________________________
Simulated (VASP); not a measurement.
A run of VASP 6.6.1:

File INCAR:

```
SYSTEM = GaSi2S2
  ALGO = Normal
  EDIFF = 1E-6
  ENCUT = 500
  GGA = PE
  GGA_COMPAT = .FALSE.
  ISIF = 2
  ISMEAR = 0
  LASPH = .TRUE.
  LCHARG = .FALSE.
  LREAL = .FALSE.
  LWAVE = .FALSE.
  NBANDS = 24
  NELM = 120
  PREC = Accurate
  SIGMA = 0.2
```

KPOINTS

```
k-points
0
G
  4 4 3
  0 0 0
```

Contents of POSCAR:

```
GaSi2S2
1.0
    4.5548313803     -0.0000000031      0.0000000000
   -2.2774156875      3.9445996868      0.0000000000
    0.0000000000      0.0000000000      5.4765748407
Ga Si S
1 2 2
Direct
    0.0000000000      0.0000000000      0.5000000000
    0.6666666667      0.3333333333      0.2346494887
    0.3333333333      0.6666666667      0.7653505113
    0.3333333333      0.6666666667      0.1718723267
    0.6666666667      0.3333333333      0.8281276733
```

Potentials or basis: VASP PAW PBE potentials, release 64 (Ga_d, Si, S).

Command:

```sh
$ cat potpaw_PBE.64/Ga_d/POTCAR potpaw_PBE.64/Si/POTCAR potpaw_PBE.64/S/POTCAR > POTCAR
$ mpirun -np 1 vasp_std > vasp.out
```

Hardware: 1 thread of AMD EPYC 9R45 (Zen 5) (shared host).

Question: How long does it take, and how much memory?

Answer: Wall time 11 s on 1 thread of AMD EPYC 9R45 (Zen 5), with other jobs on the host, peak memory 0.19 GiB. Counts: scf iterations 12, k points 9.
________________________

▸ **WORK ORDER**
Since only part of the listing is wanted, copy exactly the lines from the one holding "Potentials or basis: VASP" to the one holding "Question: How long", both included.

▸ **TASK SOLUTION**
Potentials or basis: VASP PAW PBE potentials, release 64 (Ga_d, Si, S).

Command:

```sh
$ cat potpaw_PBE.64/Ga_d/POTCAR potpaw_PBE.64/Si/POTCAR potpaw_PBE.64/S/POTCAR > POTCAR
$ mpirun -np 1 vasp_std > vasp.out
```

Hardware: 1 thread of AMD EPYC 9R45 (Zen 5) (shared host).

Question: How long does it take, and how much memory?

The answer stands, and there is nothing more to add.